• Requirement: What is needed is an exact transcription of every record below.

• Given entries:
----------------
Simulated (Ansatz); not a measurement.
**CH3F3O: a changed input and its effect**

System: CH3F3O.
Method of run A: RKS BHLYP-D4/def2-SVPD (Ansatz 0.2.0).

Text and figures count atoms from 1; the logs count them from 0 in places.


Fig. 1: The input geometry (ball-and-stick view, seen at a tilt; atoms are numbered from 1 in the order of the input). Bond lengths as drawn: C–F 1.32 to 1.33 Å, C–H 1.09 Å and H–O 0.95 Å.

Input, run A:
----------------

• Response box:
Simulated (Ansatz); not a measurement.
**CH3F3O: a changed input and its effect**

System: CH3F3O.
Method of run A: RKS BHLYP-D4/def2-SVPD (Ansatz 0.2.0).

Text and figures count atoms from 1; the logs count them from 0 in places.


Fig. 1: The input geometry (ball-and-stick view, seen at a tilt; atoms are numbered from 1 in the order of the input). Bond lengths as drawn: C–F 1.32 to 1.33 Å, C–H 1.09 Å and H–O 0.95 Å.

Input, run A:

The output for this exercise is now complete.